• **Requirement**: In the records that follow, the lines from the one containing "Theory: DFT PBE, scalar-relativistic, plane" to the one containing "Formation energies are", inclusive, are to be given again exactly.

• **Extracted records**:
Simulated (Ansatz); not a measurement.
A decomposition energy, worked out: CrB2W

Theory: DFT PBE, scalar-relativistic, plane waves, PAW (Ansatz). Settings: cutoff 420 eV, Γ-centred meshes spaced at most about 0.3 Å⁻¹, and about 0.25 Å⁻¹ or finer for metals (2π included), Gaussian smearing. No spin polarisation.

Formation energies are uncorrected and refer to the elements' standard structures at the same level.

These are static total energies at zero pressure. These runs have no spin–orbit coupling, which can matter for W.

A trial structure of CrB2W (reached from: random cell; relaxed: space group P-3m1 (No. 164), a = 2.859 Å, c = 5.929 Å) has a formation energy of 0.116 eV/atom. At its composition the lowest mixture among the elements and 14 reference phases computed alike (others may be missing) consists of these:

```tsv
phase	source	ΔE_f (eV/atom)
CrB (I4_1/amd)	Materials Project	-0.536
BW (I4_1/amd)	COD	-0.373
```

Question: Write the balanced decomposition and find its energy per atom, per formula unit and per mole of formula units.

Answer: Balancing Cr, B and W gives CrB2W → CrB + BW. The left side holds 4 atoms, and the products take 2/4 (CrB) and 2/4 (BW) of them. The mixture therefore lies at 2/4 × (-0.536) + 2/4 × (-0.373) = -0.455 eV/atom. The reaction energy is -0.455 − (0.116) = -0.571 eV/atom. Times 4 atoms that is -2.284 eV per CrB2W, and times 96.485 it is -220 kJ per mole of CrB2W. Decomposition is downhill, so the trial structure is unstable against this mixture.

• **Written answer**:
Theory: DFT PBE, scalar-relativistic, plane waves, PAW (Ansatz). Settings: cutoff 420 eV, Γ-centred meshes spaced at most about 0.3 Å⁻¹, and about 0.25 Å⁻¹ or finer for metals (2π included), Gaussian smearing. No spin polarisation.

Formation energies are uncorrected and refer to the elements' standard structures at the same level.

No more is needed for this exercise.